- Requirement -
All of the records must be repeated exactly.

- Dataset excerpts -
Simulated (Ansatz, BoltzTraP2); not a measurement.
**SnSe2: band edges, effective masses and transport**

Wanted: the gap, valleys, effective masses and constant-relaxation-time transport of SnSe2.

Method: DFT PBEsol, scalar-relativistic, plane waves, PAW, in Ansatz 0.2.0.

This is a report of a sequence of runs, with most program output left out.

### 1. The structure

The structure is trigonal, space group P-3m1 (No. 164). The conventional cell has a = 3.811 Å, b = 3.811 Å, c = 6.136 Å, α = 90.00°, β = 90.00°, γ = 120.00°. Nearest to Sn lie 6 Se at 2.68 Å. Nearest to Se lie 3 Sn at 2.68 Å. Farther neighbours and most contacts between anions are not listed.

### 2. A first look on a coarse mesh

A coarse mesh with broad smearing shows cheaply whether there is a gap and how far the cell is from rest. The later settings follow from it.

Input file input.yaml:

- Task answer -
Simulated (Ansatz, BoltzTraP2); not a measurement.
**SnSe2: band edges, effective masses and transport**

Wanted: the gap, valleys, effective masses and constant-relaxation-time transport of SnSe2.

Method: DFT PBEsol, scalar-relativistic, plane waves, PAW, in Ansatz 0.2.0.

This is a report of a sequence of runs, with most program output left out.

### 1. The structure

The structure is trigonal, space group P-3m1 (No. 164). The conventional cell has a = 3.811 Å, b = 3.811 Å, c = 6.136 Å, α = 90.00°, β = 90.00°, γ = 120.00°. Nearest to Sn lie 6 Se at 2.68 Å. Nearest to Se lie 3 Sn at 2.68 Å. Farther neighbours and most contacts between anions are not listed.

### 2. A first look on a coarse mesh

A coarse mesh with broad smearing shows cheaply whether there is a gap and how far the cell is from rest. The later settings follow from it.

Input file input.yaml:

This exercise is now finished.